Work request
The answer consists solely of the data below, reproduced exactly.

Segment Start: Source material

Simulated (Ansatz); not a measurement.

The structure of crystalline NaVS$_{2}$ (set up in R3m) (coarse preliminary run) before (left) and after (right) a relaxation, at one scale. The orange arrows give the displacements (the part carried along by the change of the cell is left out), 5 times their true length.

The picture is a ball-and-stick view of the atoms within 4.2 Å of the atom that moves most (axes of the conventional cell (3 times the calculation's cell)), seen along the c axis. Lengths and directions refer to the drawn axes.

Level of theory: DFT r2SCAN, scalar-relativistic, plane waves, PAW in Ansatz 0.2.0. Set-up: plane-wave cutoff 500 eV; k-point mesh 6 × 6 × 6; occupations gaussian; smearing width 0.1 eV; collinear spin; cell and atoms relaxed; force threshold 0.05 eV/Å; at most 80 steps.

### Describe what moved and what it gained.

Segment End: Source material

Problem solution
Simulated (Ansatz); not a measurement.

The structure of crystalline NaVS$_{2}$ (set up in R3m) (coarse preliminary run) before (left) and after (right) a relaxation, at one scale. The orange arrows give the displacements (the part carried along by the change of the cell is left out), 5 times their true length.

The picture is a ball-and-stick view of the atoms within 4.2 Å of the atom that moves most (axes of the conventional cell (3 times the calculation's cell)), seen along the c axis. Lengths and directions refer to the drawn axes.

Level of theory: DFT r2SCAN, scalar-relativistic, plane waves, PAW in Ansatz 0.2.0. Set-up: plane-wave cutoff 500 eV; k-point mesh 6 × 6 × 6; occupations gaussian; smearing width 0.1 eV; collinear spin; cell and atoms relaxed; force threshold 0.05 eV/Å; at most 80 steps.

### Describe what moved and what it gained.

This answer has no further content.